**Source data**
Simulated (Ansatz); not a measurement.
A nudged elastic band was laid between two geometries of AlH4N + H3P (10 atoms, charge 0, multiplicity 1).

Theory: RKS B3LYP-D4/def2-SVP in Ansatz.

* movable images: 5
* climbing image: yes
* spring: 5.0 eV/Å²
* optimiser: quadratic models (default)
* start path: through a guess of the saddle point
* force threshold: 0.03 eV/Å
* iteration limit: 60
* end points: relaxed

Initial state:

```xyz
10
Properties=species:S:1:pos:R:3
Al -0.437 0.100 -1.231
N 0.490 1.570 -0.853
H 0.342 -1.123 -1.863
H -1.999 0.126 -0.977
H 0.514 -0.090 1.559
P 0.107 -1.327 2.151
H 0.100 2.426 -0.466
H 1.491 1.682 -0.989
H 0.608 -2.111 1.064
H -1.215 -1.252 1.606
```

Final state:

**Work order**
Using the same words as the original, repeat the records above.

**Exercise answer**
Simulated (Ansatz); not a measurement.
A nudged elastic band was laid between two geometries of AlH4N + H3P (10 atoms, charge 0, multiplicity 1).

Theory: RKS B3LYP-D4/def2-SVP in Ansatz.

* movable images: 5
* climbing image: yes
* spring: 5.0 eV/Å²
* optimiser: quadratic models (default)
* start path: through a guess of the saddle point
* force threshold: 0.03 eV/Å
* iteration limit: 60
* end points: relaxed

Initial state:

```xyz
10
Properties=species:S:1:pos:R:3
Al -0.437 0.100 -1.231
N 0.490 1.570 -0.853
H 0.342 -1.123 -1.863
H -1.999 0.126 -0.977
H 0.514 -0.090 1.559
P 0.107 -1.327 2.151
H 0.100 2.426 -0.466
H 1.491 1.682 -0.989
H 0.608 -2.111 1.064
H -1.215 -1.252 1.606
```

Final state:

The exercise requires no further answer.